--- ACTION ITEM ---
Start to finish, reproduce the records below with nothing missing.

--- STORED DATA ---
+ + + + + + +

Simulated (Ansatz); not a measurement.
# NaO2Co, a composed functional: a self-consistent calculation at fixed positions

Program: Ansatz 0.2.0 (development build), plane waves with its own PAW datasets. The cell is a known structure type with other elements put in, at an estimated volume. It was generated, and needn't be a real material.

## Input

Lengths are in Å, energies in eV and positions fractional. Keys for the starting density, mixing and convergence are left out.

+ + + + + + +

--- SOLUTION ---
Simulated (Ansatz); not a measurement.
# NaO2Co, a composed functional: a self-consistent calculation at fixed positions

Program: Ansatz 0.2.0 (development build), plane waves with its own PAW datasets. The cell is a known structure type with other elements put in, at an estimated volume. It was generated, and needn't be a real material.

## Input

Lengths are in Å, energies in eV and positions fractional. Keys for the starting density, mixing and convergence are left out.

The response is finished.